**WORK INSTRUCTION**
What the task requires is each entry, restated exactly.

**PROVIDED DATA**
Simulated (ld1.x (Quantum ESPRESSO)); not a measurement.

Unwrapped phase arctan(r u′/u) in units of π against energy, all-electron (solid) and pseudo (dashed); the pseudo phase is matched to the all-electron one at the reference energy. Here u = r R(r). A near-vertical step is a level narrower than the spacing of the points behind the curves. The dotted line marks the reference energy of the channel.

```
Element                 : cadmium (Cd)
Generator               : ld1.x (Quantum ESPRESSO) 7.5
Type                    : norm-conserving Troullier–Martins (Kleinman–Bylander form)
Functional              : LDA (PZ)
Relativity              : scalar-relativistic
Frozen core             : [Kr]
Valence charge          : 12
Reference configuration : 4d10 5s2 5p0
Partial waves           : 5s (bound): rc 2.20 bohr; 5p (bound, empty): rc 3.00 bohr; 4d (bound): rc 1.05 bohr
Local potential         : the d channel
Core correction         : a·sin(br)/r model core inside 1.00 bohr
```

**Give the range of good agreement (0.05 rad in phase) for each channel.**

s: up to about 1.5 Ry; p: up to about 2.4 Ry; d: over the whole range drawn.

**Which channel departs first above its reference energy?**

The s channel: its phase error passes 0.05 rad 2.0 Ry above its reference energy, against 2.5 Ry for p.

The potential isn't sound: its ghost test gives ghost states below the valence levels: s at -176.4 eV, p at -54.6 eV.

**ANSWER AREA**
Simulated (ld1.x (Quantum ESPRESSO)); not a measurement.

Unwrapped phase arctan(r u′/u) in units of π against energy, all-electron (solid) and pseudo (dashed); the pseudo phase is matched to the all-electron one at the reference energy. Here u = r R(r). A near-vertical step is a level narrower than the spacing of the points behind the curves. The dotted line marks the reference energy of the channel.

```
Element                 : cadmium (Cd)
Generator               : ld1.x (Quantum ESPRESSO) 7.5
Type                    : norm-conserving Troullier–Martins (Kleinman–Bylander form)
Functional              : LDA (PZ)
Relativity              : scalar-relativistic
Frozen core             : [Kr]
Valence charge          : 12
Reference configuration : 4d10 5s2 5p0
Partial waves           : 5s (bound): rc 2.20 bohr; 5p (bound, empty): rc 3.00 bohr; 4d (bound): rc 1.05 bohr
Local potential         : the d channel
Core correction         : a·sin(br)/r model core inside 1.00 bohr
```

**Give the range of good agreement (0.05 rad in phase) for each channel.**

s: up to about 1.5 Ry; p: up to about 2.4 Ry; d: over the whole range drawn.

**Which channel departs first above its reference energy?**

The s channel: its phase error passes 0.05 rad 2.0 Ry above its reference energy, against 2.5 Ry for p.

The potential isn't sound: its ghost test gives ghost states below the valence levels: s at -176.4 eV, p at -54.6 eV.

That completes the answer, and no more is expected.